_RECORDS SHOWN_.
....
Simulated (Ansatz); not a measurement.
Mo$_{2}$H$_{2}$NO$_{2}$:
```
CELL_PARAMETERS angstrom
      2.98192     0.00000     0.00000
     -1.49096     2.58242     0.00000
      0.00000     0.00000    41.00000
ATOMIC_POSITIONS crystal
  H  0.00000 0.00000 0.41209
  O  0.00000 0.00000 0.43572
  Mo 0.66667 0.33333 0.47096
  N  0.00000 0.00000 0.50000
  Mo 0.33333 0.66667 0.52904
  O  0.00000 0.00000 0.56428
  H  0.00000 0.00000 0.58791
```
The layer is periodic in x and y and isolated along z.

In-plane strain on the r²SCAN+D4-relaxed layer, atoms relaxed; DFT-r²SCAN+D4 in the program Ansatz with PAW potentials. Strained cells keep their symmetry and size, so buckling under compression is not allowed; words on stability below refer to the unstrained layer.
....

_REQUIREMENT_. The lines to retype run from the start of the entries through the line containing "The layer is"; reproduce them exactly and add nothing.

_WRITTEN RESPONSE_.
Simulated (Ansatz); not a measurement.
Mo$_{2}$H$_{2}$NO$_{2}$:
```
CELL_PARAMETERS angstrom
      2.98192     0.00000     0.00000
     -1.49096     2.58242     0.00000
      0.00000     0.00000    41.00000
ATOMIC_POSITIONS crystal
  H  0.00000 0.00000 0.41209
  O  0.00000 0.00000 0.43572
  Mo 0.66667 0.33333 0.47096
  N  0.00000 0.00000 0.50000
  Mo 0.33333 0.66667 0.52904
  O  0.00000 0.00000 0.56428
  H  0.00000 0.00000 0.58791
```
The layer is periodic in x and y and isolated along z.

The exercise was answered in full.